• Activity
Return the listing beneath precisely, with every line intact.

Record extracts Start Marker
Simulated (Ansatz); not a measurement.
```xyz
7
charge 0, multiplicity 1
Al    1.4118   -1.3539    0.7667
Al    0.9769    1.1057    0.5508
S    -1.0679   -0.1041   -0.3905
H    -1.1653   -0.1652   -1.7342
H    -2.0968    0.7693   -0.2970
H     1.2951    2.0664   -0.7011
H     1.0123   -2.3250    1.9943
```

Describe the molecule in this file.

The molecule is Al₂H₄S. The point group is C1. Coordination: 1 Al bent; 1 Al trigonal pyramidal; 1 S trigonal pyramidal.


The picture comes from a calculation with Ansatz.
Record extracts End Marker

• Problem solution
Simulated (Ansatz); not a measurement.
```xyz
7
charge 0, multiplicity 1
Al    1.4118   -1.3539    0.7667
Al    0.9769    1.1057    0.5508
S    -1.0679   -0.1041   -0.3905
H    -1.1653   -0.1652   -1.7342
H    -2.0968    0.7693   -0.2970
H     1.2951    2.0664   -0.7011
H     1.0123   -2.3250    1.9943
```

Describe the molecule in this file.

The molecule is Al₂H₄S. The point group is C1. Coordination: 1 Al bent; 1 Al trigonal pyramidal; 1 S trigonal pyramidal.


The picture comes from a calculation with Ansatz.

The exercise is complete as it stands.